EXTRACTED ENTRIES >>
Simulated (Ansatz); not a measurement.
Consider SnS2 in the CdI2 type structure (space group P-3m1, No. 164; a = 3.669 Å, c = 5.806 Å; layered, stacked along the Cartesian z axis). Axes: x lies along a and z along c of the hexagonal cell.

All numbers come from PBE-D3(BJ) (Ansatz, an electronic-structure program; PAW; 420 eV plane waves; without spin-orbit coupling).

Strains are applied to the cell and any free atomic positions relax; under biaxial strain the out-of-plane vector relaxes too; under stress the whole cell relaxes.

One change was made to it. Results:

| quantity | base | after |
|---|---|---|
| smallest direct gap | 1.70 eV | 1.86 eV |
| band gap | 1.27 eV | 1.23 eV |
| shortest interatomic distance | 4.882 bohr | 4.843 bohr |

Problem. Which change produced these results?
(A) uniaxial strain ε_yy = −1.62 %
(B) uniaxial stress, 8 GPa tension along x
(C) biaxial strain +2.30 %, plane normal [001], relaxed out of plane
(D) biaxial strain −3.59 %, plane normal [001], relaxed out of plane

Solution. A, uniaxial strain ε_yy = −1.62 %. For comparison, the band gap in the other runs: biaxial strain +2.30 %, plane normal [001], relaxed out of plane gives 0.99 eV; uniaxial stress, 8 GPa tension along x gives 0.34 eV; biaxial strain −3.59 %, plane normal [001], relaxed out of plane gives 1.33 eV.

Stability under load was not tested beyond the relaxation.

WORK TASK >> Print the material once more, exactly.

EXERCISE OUTPUT >>
Simulated (Ansatz); not a measurement.
Consider SnS2 in the CdI2 type structure (space group P-3m1, No. 164; a = 3.669 Å, c = 5.806 Å; layered, stacked along the Cartesian z axis). Axes: x lies along a and z along c of the hexagonal cell.

All numbers come from PBE-D3(BJ) (Ansatz, an electronic-structure program; PAW; 420 eV plane waves; without spin-orbit coupling).

Strains are applied to the cell and any free atomic positions relax; under biaxial strain the out-of-plane vector relaxes too; under stress the whole cell relaxes.

One change was made to it. Results:

| quantity | base | after |
|---|---|---|
| smallest direct gap | 1.70 eV | 1.86 eV |
| band gap | 1.27 eV | 1.23 eV |
| shortest interatomic distance | 4.882 bohr | 4.843 bohr |

Problem. Which change produced these results?
(A) uniaxial strain ε_yy = −1.62 %
(B) uniaxial stress, 8 GPa tension along x
(C) biaxial strain +2.30 %, plane normal [001], relaxed out of plane
(D) biaxial strain −3.59 %, plane normal [001], relaxed out of plane

Solution. A, uniaxial strain ε_yy = −1.62 %. For comparison, the band gap in the other runs: biaxial strain +2.30 %, plane normal [001], relaxed out of plane gives 0.99 eV; uniaxial stress, 8 GPa tension along x gives 0.34 eV; biaxial strain −3.59 %, plane normal [001], relaxed out of plane gives 1.33 eV.

Stability under load was not tested beyond the relaxation.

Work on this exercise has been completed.